▶ [EXCERPTED DATA]
BEGIN

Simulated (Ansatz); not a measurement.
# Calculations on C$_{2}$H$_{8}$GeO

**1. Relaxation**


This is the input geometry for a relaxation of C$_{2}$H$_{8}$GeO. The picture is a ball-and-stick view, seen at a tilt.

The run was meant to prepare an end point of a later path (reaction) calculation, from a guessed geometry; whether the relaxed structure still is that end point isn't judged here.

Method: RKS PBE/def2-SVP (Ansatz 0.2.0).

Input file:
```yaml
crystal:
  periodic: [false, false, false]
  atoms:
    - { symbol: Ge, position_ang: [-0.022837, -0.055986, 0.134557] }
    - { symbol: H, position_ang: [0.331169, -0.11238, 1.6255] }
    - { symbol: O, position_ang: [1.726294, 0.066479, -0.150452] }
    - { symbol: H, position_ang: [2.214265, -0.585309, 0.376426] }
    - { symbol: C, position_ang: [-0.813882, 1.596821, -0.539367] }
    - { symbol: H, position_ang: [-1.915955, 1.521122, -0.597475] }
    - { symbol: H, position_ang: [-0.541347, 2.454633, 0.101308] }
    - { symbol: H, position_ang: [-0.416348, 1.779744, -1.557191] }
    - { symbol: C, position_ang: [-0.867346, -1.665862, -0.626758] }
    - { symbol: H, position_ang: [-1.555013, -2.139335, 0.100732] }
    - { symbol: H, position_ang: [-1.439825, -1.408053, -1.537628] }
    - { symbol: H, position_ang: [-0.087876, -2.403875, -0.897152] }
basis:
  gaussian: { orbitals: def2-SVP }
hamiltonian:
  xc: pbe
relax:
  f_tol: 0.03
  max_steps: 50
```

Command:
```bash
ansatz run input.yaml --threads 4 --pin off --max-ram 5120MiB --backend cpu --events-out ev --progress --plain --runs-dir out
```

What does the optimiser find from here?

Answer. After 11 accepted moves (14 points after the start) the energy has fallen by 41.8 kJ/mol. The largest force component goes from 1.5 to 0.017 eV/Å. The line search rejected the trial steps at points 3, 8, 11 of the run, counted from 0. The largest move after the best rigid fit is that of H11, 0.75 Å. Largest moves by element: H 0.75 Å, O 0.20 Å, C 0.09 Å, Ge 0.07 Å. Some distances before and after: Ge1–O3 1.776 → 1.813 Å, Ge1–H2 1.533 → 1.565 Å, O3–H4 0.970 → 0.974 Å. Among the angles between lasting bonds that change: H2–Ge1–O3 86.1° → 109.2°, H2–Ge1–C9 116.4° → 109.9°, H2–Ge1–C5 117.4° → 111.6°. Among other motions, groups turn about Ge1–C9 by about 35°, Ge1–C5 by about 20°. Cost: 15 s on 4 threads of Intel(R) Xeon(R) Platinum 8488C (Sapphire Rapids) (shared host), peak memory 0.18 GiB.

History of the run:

END

Copy every line of the data above, beginning with the first and ending with the line that contains "What does the optimiser find from here?", and give nothing more.

Simulated (Ansatz); not a measurement.
# Calculations on C$_{2}$H$_{8}$GeO

**1. Relaxation**


This is the input geometry for a relaxation of C$_{2}$H$_{8}$GeO. The picture is a ball-and-stick view, seen at a tilt.

The run was meant to prepare an end point of a later path (reaction) calculation, from a guessed geometry; whether the relaxed structure still is that end point isn't judged here.

Method: RKS PBE/def2-SVP (Ansatz 0.2.0).

Input file:
```yaml
crystal:
  periodic: [false, false, false]
  atoms:
    - { symbol: Ge, position_ang: [-0.022837, -0.055986, 0.134557] }
    - { symbol: H, position_ang: [0.331169, -0.11238, 1.6255] }
    - { symbol: O, position_ang: [1.726294, 0.066479, -0.150452] }
    - { symbol: H, position_ang: [2.214265, -0.585309, 0.376426] }
    - { symbol: C, position_ang: [-0.813882, 1.596821, -0.539367] }
    - { symbol: H, position_ang: [-1.915955, 1.521122, -0.597475] }
    - { symbol: H, position_ang: [-0.541347, 2.454633, 0.101308] }
    - { symbol: H, position_ang: [-0.416348, 1.779744, -1.557191] }
    - { symbol: C, position_ang: [-0.867346, -1.665862, -0.626758] }
    - { symbol: H, position_ang: [-1.555013, -2.139335, 0.100732] }
    - { symbol: H, position_ang: [-1.439825, -1.408053, -1.537628] }
    - { symbol: H, position_ang: [-0.087876, -2.403875, -0.897152] }
basis:
  gaussian: { orbitals: def2-SVP }
hamiltonian:
  xc: pbe
relax:
  f_tol: 0.03
  max_steps: 50
```

Command:
```bash
ansatz run input.yaml --threads 4 --pin off --max-ram 5120MiB --backend cpu --events-out ev --progress --plain --runs-dir out
```

What does the optimiser find from here?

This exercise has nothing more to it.